## ACTION ITEM
The whole of the data is to be reproduced exactly.

## PROVIDED INFORMATION
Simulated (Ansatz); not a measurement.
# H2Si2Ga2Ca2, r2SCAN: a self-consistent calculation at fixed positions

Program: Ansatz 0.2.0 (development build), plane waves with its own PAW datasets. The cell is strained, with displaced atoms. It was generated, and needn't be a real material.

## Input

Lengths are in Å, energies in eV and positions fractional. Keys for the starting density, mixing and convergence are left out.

## ANSWER SECTION
Simulated (Ansatz); not a measurement.
# H2Si2Ga2Ca2, r2SCAN: a self-consistent calculation at fixed positions

Program: Ansatz 0.2.0 (development build), plane waves with its own PAW datasets. The cell is strained, with displaced atoms. It was generated, and needn't be a real material.

## Input

Lengths are in Å, energies in eV and positions fractional. Keys for the starting density, mixing and convergence are left out.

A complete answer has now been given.